### [Work request]
Start with the first line of the data and end with the line that holds "Which line is"; write out each one exactly.

# # #

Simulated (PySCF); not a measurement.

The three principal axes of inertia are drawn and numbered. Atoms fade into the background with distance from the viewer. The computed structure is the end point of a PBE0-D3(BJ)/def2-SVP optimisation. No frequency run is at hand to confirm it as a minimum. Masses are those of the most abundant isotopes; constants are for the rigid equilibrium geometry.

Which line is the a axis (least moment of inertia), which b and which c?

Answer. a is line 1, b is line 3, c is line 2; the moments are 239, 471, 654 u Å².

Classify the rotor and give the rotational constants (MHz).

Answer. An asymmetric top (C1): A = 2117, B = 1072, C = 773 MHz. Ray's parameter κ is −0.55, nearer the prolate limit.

# # #

### [Your response]
Simulated (PySCF); not a measurement.

The three principal axes of inertia are drawn and numbered. Atoms fade into the background with distance from the viewer. The computed structure is the end point of a PBE0-D3(BJ)/def2-SVP optimisation. No frequency run is at hand to confirm it as a minimum. Masses are those of the most abundant isotopes; constants are for the rigid equilibrium geometry.

Which line is the a axis (least moment of inertia), which b and which c?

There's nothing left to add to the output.